-- Opening Marker --

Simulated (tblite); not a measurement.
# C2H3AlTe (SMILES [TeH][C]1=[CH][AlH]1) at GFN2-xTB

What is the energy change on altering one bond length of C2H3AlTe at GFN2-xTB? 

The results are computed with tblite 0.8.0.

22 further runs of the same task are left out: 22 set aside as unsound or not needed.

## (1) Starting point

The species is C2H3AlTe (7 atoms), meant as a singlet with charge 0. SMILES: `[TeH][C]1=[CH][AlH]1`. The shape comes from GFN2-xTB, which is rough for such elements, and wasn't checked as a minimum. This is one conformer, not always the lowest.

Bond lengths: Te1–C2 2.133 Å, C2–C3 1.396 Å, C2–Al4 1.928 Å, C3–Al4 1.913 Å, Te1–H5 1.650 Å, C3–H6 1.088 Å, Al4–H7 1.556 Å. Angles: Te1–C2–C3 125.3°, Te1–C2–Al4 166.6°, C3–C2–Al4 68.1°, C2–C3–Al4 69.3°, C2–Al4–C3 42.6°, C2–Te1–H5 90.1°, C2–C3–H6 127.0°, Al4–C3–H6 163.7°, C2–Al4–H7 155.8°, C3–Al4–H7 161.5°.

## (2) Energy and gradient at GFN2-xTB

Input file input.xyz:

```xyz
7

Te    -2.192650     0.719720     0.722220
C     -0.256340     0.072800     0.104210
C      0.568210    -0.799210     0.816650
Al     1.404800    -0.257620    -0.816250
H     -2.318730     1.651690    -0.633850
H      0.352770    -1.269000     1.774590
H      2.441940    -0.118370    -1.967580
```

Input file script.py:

-- Closing Marker --

→ **WORK ITEM**
After reading the listing, copy it out exactly and in full.

→ **EXERCISE OUTPUT**
Simulated (tblite); not a measurement.
# C2H3AlTe (SMILES [TeH][C]1=[CH][AlH]1) at GFN2-xTB

What is the energy change on altering one bond length of C2H3AlTe at GFN2-xTB? 

The results are computed with tblite 0.8.0.

22 further runs of the same task are left out: 22 set aside as unsound or not needed.

## (1) Starting point

The species is C2H3AlTe (7 atoms), meant as a singlet with charge 0. SMILES: `[TeH][C]1=[CH][AlH]1`. The shape comes from GFN2-xTB, which is rough for such elements, and wasn't checked as a minimum. This is one conformer, not always the lowest.

Bond lengths: Te1–C2 2.133 Å, C2–C3 1.396 Å, C2–Al4 1.928 Å, C3–Al4 1.913 Å, Te1–H5 1.650 Å, C3–H6 1.088 Å, Al4–H7 1.556 Å. Angles: Te1–C2–C3 125.3°, Te1–C2–Al4 166.6°, C3–C2–Al4 68.1°, C2–C3–Al4 69.3°, C2–Al4–C3 42.6°, C2–Te1–H5 90.1°, C2–C3–H6 127.0°, Al4–C3–H6 163.7°, C2–Al4–H7 155.8°, C3–Al4–H7 161.5°.

## (2) Energy and gradient at GFN2-xTB

Input file input.xyz:

```xyz
7

Te    -2.192650     0.719720     0.722220
C     -0.256340     0.072800     0.104210
C      0.568210    -0.799210     0.816650
Al     1.404800    -0.257620    -0.816250
H     -2.318730     1.651690    -0.633850
H      0.352770    -1.269000     1.774590
H      2.441940    -0.118370    -1.967580
```

Input file script.py:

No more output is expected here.